** Excerpted records follows **

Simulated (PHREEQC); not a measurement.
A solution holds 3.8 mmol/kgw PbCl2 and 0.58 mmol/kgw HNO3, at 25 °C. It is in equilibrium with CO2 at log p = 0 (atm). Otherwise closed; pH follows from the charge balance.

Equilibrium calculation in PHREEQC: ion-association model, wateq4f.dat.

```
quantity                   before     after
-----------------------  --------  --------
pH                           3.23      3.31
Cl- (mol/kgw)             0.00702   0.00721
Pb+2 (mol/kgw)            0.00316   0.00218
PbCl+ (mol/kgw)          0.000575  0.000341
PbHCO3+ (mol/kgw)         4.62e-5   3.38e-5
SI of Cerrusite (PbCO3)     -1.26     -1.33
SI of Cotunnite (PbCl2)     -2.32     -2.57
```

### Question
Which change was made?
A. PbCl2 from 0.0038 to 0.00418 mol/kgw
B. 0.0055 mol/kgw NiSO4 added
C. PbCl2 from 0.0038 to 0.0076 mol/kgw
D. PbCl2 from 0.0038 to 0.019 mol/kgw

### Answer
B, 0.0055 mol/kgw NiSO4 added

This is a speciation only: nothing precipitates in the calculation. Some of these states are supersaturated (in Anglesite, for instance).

** End of Excerpted records **

- _Action item_: The complete data above is to be written out again as it stands.

- _Exercise output_:
Simulated (PHREEQC); not a measurement.
A solution holds 3.8 mmol/kgw PbCl2 and 0.58 mmol/kgw HNO3, at 25 °C. It is in equilibrium with CO2 at log p = 0 (atm). Otherwise closed; pH follows from the charge balance.

Equilibrium calculation in PHREEQC: ion-association model, wateq4f.dat.

```
quantity                   before     after
-----------------------  --------  --------
pH                           3.23      3.31
Cl- (mol/kgw)             0.00702   0.00721
Pb+2 (mol/kgw)            0.00316   0.00218
PbCl+ (mol/kgw)          0.000575  0.000341
PbHCO3+ (mol/kgw)         4.62e-5   3.38e-5
SI of Cerrusite (PbCO3)     -1.26     -1.33
SI of Cotunnite (PbCl2)     -2.32     -2.57
```

### Question
Which change was made?
A. PbCl2 from 0.0038 to 0.00418 mol/kgw
B. 0.0055 mol/kgw NiSO4 added
C. PbCl2 from 0.0038 to 0.0076 mol/kgw
D. PbCl2 from 0.0038 to 0.019 mol/kgw

### Answer
B, 0.0055 mol/kgw NiSO4 added

This is a speciation only: nothing precipitates in the calculation. Some of these states are supersaturated (in Anglesite, for instance).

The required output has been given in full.